» **The data**:
§
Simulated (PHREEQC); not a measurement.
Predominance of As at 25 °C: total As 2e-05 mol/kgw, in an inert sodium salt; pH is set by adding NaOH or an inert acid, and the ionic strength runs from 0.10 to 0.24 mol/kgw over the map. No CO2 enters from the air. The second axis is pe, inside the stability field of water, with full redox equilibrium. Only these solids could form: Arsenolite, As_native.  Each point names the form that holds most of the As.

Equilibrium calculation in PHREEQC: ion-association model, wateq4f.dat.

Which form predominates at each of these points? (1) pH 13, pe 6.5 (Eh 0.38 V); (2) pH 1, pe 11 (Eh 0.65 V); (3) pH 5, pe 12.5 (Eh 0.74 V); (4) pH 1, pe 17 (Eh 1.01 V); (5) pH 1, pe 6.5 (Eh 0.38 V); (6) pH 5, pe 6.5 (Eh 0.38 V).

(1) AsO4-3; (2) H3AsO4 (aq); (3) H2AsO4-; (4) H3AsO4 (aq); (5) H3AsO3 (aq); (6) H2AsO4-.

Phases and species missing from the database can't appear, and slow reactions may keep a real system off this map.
§

» **Work item**: Print all the lines exactly as they occur in the listing.

» **Written solution**:
Simulated (PHREEQC); not a measurement.
Predominance of As at 25 °C: total As 2e-05 mol/kgw, in an inert sodium salt; pH is set by adding NaOH or an inert acid, and the ionic strength runs from 0.10 to 0.24 mol/kgw over the map. No CO2 enters from the air. The second axis is pe, inside the stability field of water, with full redox equilibrium. Only these solids could form: Arsenolite, As_native.  Each point names the form that holds most of the As.

Equilibrium calculation in PHREEQC: ion-association model, wateq4f.dat.

Which form predominates at each of these points? (1) pH 13, pe 6.5 (Eh 0.38 V); (2) pH 1, pe 11 (Eh 0.65 V); (3) pH 5, pe 12.5 (Eh 0.74 V); (4) pH 1, pe 17 (Eh 1.01 V); (5) pH 1, pe 6.5 (Eh 0.38 V); (6) pH 5, pe 6.5 (Eh 0.38 V).

(1) AsO4-3; (2) H3AsO4 (aq); (3) H2AsO4-; (4) H3AsO4 (aq); (5) H3AsO3 (aq); (6) H2AsO4-.

Phases and species missing from the database can't appear, and slow reactions may keep a real system off this map.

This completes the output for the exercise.